* **Input data**:
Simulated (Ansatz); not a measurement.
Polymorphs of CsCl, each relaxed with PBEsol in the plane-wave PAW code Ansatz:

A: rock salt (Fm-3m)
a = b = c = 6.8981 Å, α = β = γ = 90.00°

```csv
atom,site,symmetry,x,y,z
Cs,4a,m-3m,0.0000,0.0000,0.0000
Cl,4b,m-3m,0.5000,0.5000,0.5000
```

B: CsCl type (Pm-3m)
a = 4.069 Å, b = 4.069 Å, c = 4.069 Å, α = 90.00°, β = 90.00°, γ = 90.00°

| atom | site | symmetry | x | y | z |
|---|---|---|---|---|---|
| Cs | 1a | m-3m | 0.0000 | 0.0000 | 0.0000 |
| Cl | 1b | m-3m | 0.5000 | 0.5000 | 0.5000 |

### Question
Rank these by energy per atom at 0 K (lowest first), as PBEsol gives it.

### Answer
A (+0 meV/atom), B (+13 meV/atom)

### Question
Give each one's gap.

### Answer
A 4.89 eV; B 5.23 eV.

* **Exercise**: Your reply must contain exactly the lines from the first line of the data through the line holding "A (+0 meV/atom), B (+13 meV/atom)", and nothing more.

* **Task result**:
Simulated (Ansatz); not a measurement.
Polymorphs of CsCl, each relaxed with PBEsol in the plane-wave PAW code Ansatz:

A: rock salt (Fm-3m)
a = b = c = 6.8981 Å, α = β = γ = 90.00°

```csv
atom,site,symmetry,x,y,z
Cs,4a,m-3m,0.0000,0.0000,0.0000
Cl,4b,m-3m,0.5000,0.5000,0.5000
```

B: CsCl type (Pm-3m)
a = 4.069 Å, b = 4.069 Å, c = 4.069 Å, α = 90.00°, β = 90.00°, γ = 90.00°

| atom | site | symmetry | x | y | z |
|---|---|---|---|---|---|
| Cs | 1a | m-3m | 0.0000 | 0.0000 | 0.0000 |
| Cl | 1b | m-3m | 0.5000 | 0.5000 | 0.5000 |

### Question
Rank these by energy per atom at 0 K (lowest first), as PBEsol gives it.

### Answer
A (+0 meV/atom), B (+13 meV/atom)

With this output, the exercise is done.